**Source data:**
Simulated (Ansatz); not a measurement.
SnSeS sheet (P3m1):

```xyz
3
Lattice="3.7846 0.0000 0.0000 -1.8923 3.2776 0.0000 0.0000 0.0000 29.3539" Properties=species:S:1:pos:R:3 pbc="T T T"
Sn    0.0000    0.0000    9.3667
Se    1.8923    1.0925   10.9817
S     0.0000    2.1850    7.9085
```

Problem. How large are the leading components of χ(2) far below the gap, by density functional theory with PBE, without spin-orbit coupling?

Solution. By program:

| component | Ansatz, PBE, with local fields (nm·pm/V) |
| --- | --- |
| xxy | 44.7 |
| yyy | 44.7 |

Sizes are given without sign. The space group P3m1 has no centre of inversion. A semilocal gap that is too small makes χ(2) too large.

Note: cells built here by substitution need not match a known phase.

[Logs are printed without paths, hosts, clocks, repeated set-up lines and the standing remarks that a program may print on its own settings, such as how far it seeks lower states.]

**Work task:**
Give back the data exactly, with no line dropped.

**Response area:**
Simulated (Ansatz); not a measurement.
SnSeS sheet (P3m1):

```xyz
3
Lattice="3.7846 0.0000 0.0000 -1.8923 3.2776 0.0000 0.0000 0.0000 29.3539" Properties=species:S:1:pos:R:3 pbc="T T T"
Sn    0.0000    0.0000    9.3667
Se    1.8923    1.0925   10.9817
S     0.0000    2.1850    7.9085
```

Problem. How large are the leading components of χ(2) far below the gap, by density functional theory with PBE, without spin-orbit coupling?

Solution. By program:

| component | Ansatz, PBE, with local fields (nm·pm/V) |
| --- | --- |
| xxy | 44.7 |
| yyy | 44.7 |

Sizes are given without sign. The space group P3m1 has no centre of inversion. A semilocal gap that is too small makes χ(2) too large.

Note: cells built here by substitution need not match a known phase.

[Logs are printed without paths, hosts, clocks, repeated set-up lines and the standing remarks that a program may print on its own settings, such as how far it seeks lower states.]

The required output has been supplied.